* **Raw data**:
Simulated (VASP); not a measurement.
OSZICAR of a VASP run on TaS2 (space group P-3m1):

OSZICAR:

* **Exercise**: Take the listing from its first line to the line containing "OSZICAR of a". Reproduce those lines exactly and nothing else.

* **Your solution**:
Simulated (VASP); not a measurement.
OSZICAR of a VASP run on TaS2 (space group P-3m1):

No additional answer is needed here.